▶ [Task item]: Restate verbatim the span of lines below between the line with "A PHREEQC input" and the line with "One thing in", including those two lines, and only that span.

▶ [Exercise data]:
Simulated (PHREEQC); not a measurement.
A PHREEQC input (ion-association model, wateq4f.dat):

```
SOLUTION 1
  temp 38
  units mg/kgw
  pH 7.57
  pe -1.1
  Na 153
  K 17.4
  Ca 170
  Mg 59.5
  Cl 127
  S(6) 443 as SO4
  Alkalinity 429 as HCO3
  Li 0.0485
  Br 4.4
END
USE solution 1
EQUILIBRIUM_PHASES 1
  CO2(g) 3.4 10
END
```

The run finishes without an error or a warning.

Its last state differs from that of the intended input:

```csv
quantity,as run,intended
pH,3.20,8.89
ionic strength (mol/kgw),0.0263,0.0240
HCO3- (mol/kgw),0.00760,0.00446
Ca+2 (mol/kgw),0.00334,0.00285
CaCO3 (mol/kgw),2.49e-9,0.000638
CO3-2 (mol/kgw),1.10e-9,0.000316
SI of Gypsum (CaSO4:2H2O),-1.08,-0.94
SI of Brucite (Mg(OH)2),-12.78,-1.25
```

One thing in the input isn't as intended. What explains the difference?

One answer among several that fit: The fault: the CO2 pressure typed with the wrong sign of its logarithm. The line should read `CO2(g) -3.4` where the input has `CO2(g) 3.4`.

▶ [Worked solution]:
A PHREEQC input (ion-association model, wateq4f.dat):

```
SOLUTION 1
  temp 38
  units mg/kgw
  pH 7.57
  pe -1.1
  Na 153
  K 17.4
  Ca 170
  Mg 59.5
  Cl 127
  S(6) 443 as SO4
  Alkalinity 429 as HCO3
  Li 0.0485
  Br 4.4
END
USE solution 1
EQUILIBRIUM_PHASES 1
  CO2(g) 3.4 10
END
```

The run finishes without an error or a warning.

Its last state differs from that of the intended input:

```csv
quantity,as run,intended
pH,3.20,8.89
ionic strength (mol/kgw),0.0263,0.0240
HCO3- (mol/kgw),0.00760,0.00446
Ca+2 (mol/kgw),0.00334,0.00285
CaCO3 (mol/kgw),2.49e-9,0.000638
CO3-2 (mol/kgw),1.10e-9,0.000316
SI of Gypsum (CaSO4:2H2O),-1.08,-0.94
SI of Brucite (Mg(OH)2),-12.78,-1.25
```

One thing in the input isn't as intended. What explains the difference?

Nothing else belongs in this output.